- **Extracted information**
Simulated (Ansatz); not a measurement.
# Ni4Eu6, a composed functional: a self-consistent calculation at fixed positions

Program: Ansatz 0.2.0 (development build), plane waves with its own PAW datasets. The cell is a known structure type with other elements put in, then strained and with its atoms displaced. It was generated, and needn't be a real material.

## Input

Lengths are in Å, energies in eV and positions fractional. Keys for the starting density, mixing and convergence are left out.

- **Requirement**
Transcribe the data in full, keeping every character.

- **Exercise response**
Simulated (Ansatz); not a measurement.
# Ni4Eu6, a composed functional: a self-consistent calculation at fixed positions

Program: Ansatz 0.2.0 (development build), plane waves with its own PAW datasets. The cell is a known structure type with other elements put in, then strained and with its atoms displaced. It was generated, and needn't be a real material.

## Input

Lengths are in Å, energies in eV and positions fractional. Keys for the starting density, mixing and convergence are left out.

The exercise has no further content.